--- EXERCISE ---
For the listing below, output exactly the lines from the line with "The runs use" up to and including the line with "spin multiplicity 1.", and no other lines.

(RECORDS PROVIDED Opens)

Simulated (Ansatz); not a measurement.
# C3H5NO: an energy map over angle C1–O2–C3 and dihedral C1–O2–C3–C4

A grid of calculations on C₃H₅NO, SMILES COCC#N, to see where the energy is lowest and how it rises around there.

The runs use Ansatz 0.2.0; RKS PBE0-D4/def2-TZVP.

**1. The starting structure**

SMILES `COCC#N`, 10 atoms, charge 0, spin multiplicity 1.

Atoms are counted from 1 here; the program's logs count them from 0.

(RECORDS PROVIDED Closes)

--- TASK ANSWER ---
The runs use Ansatz 0.2.0; RKS PBE0-D4/def2-TZVP.

**1. The starting structure**

SMILES `COCC#N`, 10 atoms, charge 0, spin multiplicity 1.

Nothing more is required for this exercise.